ASSIGNMENT: Take the entries that follow and return exactly the lines from the one holding "The numbers come" through the one holding "Answer: Goslarite -4.88;", both included. Nothing else is needed.

EXCERPTED RECORDS:
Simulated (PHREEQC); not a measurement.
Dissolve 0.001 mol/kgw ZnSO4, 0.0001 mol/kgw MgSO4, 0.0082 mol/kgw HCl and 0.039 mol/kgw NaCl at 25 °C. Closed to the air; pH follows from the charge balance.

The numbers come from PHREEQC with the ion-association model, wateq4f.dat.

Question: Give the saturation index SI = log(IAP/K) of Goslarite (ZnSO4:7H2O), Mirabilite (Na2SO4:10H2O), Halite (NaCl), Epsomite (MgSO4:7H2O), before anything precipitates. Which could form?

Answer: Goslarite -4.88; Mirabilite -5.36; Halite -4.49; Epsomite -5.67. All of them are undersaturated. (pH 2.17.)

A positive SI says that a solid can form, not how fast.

PROBLEM SOLUTION:
The numbers come from PHREEQC with the ion-association model, wateq4f.dat.

Question: Give the saturation index SI = log(IAP/K) of Goslarite (ZnSO4:7H2O), Mirabilite (Na2SO4:10H2O), Halite (NaCl), Epsomite (MgSO4:7H2O), before anything precipitates. Which could form?

Answer: Goslarite -4.88; Mirabilite -5.36; Halite -4.49; Epsomite -5.67. All of them are undersaturated. (pH 2.17.)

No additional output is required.